=== Source material ===

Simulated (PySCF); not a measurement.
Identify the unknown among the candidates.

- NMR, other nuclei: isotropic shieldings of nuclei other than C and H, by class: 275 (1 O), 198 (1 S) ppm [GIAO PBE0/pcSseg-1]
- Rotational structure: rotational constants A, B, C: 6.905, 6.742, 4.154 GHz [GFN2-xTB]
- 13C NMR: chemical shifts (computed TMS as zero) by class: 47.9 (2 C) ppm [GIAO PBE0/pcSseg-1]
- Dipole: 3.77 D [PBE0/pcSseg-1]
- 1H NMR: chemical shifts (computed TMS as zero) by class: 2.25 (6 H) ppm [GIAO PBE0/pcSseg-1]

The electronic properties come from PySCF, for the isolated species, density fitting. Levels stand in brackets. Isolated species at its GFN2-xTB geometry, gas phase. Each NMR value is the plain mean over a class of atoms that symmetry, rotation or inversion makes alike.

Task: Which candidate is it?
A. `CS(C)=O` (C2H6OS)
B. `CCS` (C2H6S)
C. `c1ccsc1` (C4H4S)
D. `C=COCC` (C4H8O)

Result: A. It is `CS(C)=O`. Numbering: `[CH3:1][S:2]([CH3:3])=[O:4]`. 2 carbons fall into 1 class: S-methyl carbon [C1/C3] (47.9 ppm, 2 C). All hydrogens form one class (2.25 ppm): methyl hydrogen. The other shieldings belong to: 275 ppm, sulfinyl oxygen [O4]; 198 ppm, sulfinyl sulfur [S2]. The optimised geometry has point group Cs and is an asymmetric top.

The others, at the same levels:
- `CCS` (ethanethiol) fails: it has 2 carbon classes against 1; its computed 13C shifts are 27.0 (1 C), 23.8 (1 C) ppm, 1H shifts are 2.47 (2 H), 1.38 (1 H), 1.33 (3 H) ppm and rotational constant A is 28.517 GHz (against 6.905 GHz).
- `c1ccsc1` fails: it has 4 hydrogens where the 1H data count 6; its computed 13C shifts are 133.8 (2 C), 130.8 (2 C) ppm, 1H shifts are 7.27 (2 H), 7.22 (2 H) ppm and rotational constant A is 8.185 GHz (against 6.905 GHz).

===

§ Work task
Begin with the top line of the material and go as far as the line with "- 1H NMR: chemical". Set down those lines exactly, both ends included, and nothing more.

§ Answer area
Simulated (PySCF); not a measurement.
Identify the unknown among the candidates.

- NMR, other nuclei: isotropic shieldings of nuclei other than C and H, by class: 275 (1 O), 198 (1 S) ppm [GIAO PBE0/pcSseg-1]
- Rotational structure: rotational constants A, B, C: 6.905, 6.742, 4.154 GHz [GFN2-xTB]
- 13C NMR: chemical shifts (computed TMS as zero) by class: 47.9 (2 C) ppm [GIAO PBE0/pcSseg-1]
- Dipole: 3.77 D [PBE0/pcSseg-1]
- 1H NMR: chemical shifts (computed TMS as zero) by class: 2.25 (6 H) ppm [GIAO PBE0/pcSseg-1]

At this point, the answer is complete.